ACTIVITY: Please output the data below exactly as given, starting at its first line and stopping after the line that contains "Wanted: polarisability and".

[[ DATA SECTION, beginning ]]
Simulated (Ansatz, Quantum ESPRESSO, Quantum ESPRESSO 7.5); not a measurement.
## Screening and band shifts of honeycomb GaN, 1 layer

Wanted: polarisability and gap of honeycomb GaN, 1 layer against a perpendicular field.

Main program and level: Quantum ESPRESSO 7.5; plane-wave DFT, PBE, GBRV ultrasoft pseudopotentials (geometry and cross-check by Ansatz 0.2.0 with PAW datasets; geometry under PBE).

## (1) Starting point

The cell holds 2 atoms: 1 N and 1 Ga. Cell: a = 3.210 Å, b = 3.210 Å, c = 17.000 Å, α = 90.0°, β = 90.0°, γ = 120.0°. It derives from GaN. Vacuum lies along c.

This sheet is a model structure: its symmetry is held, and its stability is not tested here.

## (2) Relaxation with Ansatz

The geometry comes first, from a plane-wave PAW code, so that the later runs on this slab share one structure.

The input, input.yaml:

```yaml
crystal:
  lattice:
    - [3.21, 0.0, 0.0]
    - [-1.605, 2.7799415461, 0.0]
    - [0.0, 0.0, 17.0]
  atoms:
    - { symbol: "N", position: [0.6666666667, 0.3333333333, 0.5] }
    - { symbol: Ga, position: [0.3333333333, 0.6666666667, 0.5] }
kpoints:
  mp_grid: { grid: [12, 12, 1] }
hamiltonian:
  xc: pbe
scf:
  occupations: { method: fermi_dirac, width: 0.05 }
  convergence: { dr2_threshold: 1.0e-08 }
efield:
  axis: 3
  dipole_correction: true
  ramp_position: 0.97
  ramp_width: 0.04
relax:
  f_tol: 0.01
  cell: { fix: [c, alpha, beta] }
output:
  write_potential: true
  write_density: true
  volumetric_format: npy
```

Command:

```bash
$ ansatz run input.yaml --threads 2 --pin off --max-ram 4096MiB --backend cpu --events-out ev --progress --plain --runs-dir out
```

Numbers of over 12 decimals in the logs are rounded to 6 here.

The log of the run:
[[ DATA SECTION, end ]]

TASK SOLUTION:
Simulated (Ansatz, Quantum ESPRESSO, Quantum ESPRESSO 7.5); not a measurement.
## Screening and band shifts of honeycomb GaN, 1 layer

Wanted: polarisability and gap of honeycomb GaN, 1 layer against a perpendicular field.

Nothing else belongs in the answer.